### Excerpted records
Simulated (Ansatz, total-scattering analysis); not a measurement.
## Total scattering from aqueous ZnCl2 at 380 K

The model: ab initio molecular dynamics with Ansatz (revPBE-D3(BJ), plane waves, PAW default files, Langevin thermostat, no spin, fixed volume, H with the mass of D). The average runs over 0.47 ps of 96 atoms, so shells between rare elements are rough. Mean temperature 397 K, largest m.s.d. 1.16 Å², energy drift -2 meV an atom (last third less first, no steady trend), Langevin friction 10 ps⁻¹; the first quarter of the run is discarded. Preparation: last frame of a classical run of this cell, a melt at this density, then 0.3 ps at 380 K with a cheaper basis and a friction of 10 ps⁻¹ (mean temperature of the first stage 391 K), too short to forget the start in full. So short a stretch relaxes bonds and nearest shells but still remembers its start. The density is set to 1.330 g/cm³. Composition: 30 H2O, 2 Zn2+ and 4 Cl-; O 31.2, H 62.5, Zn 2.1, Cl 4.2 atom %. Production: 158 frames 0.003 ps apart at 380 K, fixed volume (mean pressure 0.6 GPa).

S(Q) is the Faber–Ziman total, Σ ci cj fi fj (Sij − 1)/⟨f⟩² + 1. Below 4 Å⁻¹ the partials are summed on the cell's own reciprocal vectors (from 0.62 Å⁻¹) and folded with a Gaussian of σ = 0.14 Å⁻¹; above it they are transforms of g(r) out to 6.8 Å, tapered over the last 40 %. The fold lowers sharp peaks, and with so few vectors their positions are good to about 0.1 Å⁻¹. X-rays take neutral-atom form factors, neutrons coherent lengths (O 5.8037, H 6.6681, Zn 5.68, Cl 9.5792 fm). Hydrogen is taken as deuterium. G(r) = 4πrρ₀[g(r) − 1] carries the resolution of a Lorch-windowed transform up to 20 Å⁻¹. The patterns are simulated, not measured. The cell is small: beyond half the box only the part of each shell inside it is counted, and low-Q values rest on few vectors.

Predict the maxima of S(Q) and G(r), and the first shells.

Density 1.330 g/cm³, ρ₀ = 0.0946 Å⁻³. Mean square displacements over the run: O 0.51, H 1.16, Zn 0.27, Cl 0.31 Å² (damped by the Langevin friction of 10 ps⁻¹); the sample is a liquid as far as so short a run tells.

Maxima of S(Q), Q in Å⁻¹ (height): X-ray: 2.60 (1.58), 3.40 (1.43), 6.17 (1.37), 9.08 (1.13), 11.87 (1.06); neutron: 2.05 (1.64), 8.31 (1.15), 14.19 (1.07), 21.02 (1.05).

### Action item
Print exactly the lines above, between the one holding "S(Q) is the" and the one holding "Density 1.330 g/cm³, ρ₀", inclusive, and nothing besides.

### Reply
S(Q) is the Faber–Ziman total, Σ ci cj fi fj (Sij − 1)/⟨f⟩² + 1. Below 4 Å⁻¹ the partials are summed on the cell's own reciprocal vectors (from 0.62 Å⁻¹) and folded with a Gaussian of σ = 0.14 Å⁻¹; above it they are transforms of g(r) out to 6.8 Å, tapered over the last 40 %. The fold lowers sharp peaks, and with so few vectors their positions are good to about 0.1 Å⁻¹. X-rays take neutral-atom form factors, neutrons coherent lengths (O 5.8037, H 6.6681, Zn 5.68, Cl 9.5792 fm). Hydrogen is taken as deuterium. G(r) = 4πrρ₀[g(r) − 1] carries the resolution of a Lorch-windowed transform up to 20 Å⁻¹. The patterns are simulated, not measured. The cell is small: beyond half the box only the part of each shell inside it is counted, and low-Q values rest on few vectors.

Predict the maxima of S(Q) and G(r), and the first shells.

Density 1.330 g/cm³, ρ₀ = 0.0946 Å⁻³. Mean square displacements over the run: O 0.51, H 1.16, Zn 0.27, Cl 0.31 Å² (damped by the Langevin friction of 10 ps⁻¹); the sample is a liquid as far as so short a run tells.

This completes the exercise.